Segment Open
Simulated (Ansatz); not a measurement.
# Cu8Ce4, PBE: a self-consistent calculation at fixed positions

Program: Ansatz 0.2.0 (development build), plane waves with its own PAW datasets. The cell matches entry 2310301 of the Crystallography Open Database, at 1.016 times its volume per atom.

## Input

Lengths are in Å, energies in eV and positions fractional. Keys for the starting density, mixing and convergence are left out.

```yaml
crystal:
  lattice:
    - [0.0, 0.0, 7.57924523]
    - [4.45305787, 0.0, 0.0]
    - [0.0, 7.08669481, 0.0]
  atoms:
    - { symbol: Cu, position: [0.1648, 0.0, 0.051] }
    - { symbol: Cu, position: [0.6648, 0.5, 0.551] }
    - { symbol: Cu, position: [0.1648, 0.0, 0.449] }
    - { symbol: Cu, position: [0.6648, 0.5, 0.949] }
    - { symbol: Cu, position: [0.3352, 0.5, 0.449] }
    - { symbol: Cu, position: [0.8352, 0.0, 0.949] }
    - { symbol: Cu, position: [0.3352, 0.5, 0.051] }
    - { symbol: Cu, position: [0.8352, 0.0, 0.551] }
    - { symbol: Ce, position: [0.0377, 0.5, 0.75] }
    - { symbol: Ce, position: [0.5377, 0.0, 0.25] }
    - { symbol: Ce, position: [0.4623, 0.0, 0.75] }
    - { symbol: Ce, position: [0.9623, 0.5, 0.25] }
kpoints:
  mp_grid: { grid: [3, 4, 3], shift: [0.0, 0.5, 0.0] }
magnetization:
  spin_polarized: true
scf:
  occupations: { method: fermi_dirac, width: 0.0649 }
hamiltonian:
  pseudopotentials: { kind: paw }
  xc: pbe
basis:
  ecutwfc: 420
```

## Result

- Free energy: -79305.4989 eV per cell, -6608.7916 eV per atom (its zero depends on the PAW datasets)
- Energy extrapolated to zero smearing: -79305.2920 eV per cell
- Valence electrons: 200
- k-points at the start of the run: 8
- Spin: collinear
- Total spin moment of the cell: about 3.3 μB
Segment Closed

◆ **Action item**
Each line from the beginning of the entries to the line with "# Cu8Ce4, PBE: a" must be repeated exactly, with both end lines kept and no other lines given.

◆ **Your solution**
Simulated (Ansatz); not a measurement.
# Cu8Ce4, PBE: a self-consistent calculation at fixed positions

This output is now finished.